■ EXERCISE ■
For the entries that follow, restate word for word the line containing "Aim: how much", the line containing "## Step 1: The structure", and every line that lies between them.

==== LISTED RECORDS
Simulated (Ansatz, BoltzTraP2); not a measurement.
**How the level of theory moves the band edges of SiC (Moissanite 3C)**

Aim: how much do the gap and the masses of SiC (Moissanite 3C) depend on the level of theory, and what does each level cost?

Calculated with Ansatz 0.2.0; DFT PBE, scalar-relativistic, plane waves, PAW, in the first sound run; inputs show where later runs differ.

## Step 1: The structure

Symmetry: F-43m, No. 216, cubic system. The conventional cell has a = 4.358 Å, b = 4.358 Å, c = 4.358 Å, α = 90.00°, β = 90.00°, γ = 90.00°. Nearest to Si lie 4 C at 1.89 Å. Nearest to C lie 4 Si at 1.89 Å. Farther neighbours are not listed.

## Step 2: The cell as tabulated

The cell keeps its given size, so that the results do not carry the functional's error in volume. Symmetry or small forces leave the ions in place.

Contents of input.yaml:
========

■ TASK SOLUTION ■
Aim: how much do the gap and the masses of SiC (Moissanite 3C) depend on the level of theory, and what does each level cost?

Calculated with Ansatz 0.2.0; DFT PBE, scalar-relativistic, plane waves, PAW, in the first sound run; inputs show where later runs differ.

## Step 1: The structure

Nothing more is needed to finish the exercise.